——

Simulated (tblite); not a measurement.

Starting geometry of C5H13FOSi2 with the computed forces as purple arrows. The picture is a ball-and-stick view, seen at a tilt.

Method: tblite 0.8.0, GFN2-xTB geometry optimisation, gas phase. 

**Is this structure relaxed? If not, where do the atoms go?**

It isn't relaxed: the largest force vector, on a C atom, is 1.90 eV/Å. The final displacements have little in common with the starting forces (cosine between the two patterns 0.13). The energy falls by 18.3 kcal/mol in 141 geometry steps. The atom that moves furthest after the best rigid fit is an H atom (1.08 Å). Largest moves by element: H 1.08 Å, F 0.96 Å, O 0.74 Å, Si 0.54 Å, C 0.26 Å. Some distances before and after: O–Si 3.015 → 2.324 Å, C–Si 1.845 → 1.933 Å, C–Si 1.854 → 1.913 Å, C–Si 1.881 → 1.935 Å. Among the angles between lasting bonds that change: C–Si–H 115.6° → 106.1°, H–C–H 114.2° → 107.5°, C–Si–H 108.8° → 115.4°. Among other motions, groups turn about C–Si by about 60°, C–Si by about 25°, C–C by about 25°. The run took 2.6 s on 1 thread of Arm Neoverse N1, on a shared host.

——

TASK ITEM
Write out exactly the lines from the start of the material through the line with "the atoms go?**". No other output is expected.

REPLY
Simulated (tblite); not a measurement.

Starting geometry of C5H13FOSi2 with the computed forces as purple arrows. The picture is a ball-and-stick view, seen at a tilt.

Method: tblite 0.8.0, GFN2-xTB geometry optimisation, gas phase. 

**Is this structure relaxed? If not, where do the atoms go?**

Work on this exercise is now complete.